## Provided material
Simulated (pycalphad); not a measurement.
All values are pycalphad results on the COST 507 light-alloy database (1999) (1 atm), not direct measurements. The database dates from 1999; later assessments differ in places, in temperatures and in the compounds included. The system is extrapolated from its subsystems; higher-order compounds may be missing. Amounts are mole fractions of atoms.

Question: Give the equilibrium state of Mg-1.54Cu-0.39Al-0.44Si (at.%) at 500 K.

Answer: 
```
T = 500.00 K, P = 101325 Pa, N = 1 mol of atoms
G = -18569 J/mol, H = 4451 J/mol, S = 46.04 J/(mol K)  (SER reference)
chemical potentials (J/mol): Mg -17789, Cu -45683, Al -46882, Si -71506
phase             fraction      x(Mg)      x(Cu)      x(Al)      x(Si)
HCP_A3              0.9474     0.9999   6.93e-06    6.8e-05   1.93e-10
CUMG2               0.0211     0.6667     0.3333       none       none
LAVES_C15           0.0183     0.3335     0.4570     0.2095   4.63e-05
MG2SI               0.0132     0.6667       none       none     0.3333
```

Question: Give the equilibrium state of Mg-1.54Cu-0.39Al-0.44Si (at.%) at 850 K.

## Assignment
Print the listing above from its first line through the line with "All values are", and stop there.

## Response
Simulated (pycalphad); not a measurement.
All values are pycalphad results on the COST 507 light-alloy database (1999) (1 atm), not direct measurements. The database dates from 1999; later assessments differ in places, in temperatures and in the compounds included. The system is extrapolated from its subsystems; higher-order compounds may be missing. Amounts are mole fractions of atoms.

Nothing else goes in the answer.